**Requirement:** Start to finish, repeat the records exactly.

******************************
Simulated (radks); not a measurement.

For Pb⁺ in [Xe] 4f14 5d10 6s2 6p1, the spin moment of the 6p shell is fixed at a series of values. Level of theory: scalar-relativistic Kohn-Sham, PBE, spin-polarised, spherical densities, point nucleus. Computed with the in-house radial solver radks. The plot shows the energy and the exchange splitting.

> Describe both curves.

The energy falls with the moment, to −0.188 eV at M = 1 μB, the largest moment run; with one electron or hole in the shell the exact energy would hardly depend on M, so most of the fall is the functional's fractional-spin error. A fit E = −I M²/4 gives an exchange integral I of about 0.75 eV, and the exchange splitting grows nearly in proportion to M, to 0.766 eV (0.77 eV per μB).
******************************

**Reply:**
Simulated (radks); not a measurement.

For Pb⁺ in [Xe] 4f14 5d10 6s2 6p1, the spin moment of the 6p shell is fixed at a series of values. Level of theory: scalar-relativistic Kohn-Sham, PBE, spin-polarised, spherical densities, point nucleus. Computed with the in-house radial solver radks. The plot shows the energy and the exchange splitting.

> Describe both curves.

The energy falls with the moment, to −0.188 eV at M = 1 μB, the largest moment run; with one electron or hole in the shell the exact energy would hardly depend on M, so most of the fall is the functional's fractional-spin error. A fit E = −I M²/4 gives an exchange integral I of about 0.75 eV, and the exchange splitting grows nearly in proportion to M, to 0.766 eV (0.77 eV per μB).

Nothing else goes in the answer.